Assignment: Beginning with the first line below, please repeat the material exactly, ending with the line that includes "Note: the bulk".

Data for review:
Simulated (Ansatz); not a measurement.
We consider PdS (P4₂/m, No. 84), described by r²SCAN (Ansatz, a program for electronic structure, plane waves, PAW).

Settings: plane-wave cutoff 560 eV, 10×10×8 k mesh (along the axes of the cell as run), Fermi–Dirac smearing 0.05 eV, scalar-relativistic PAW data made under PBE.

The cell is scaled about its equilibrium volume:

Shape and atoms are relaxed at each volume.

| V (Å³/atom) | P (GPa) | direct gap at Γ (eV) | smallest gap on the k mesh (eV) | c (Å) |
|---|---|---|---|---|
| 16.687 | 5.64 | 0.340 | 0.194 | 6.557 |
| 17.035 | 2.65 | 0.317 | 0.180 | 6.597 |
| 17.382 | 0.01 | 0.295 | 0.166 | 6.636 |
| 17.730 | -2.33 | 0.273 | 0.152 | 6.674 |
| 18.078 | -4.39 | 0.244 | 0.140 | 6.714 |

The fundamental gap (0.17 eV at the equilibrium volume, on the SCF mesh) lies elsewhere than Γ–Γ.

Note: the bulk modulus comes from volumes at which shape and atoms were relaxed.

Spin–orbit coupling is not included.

Response area:
Simulated (Ansatz); not a measurement.
We consider PdS (P4₂/m, No. 84), described by r²SCAN (Ansatz, a program for electronic structure, plane waves, PAW).

Settings: plane-wave cutoff 560 eV, 10×10×8 k mesh (along the axes of the cell as run), Fermi–Dirac smearing 0.05 eV, scalar-relativistic PAW data made under PBE.

The cell is scaled about its equilibrium volume:

Shape and atoms are relaxed at each volume.

| V (Å³/atom) | P (GPa) | direct gap at Γ (eV) | smallest gap on the k mesh (eV) | c (Å) |
|---|---|---|---|---|
| 16.687 | 5.64 | 0.340 | 0.194 | 6.557 |
| 17.035 | 2.65 | 0.317 | 0.180 | 6.597 |
| 17.382 | 0.01 | 0.295 | 0.166 | 6.636 |
| 17.730 | -2.33 | 0.273 | 0.152 | 6.674 |
| 18.078 | -4.39 | 0.244 | 0.140 | 6.714 |

The fundamental gap (0.17 eV at the equilibrium volume, on the SCF mesh) lies elsewhere than Γ–Γ.

Note: the bulk modulus comes from volumes at which shape and atoms were relaxed.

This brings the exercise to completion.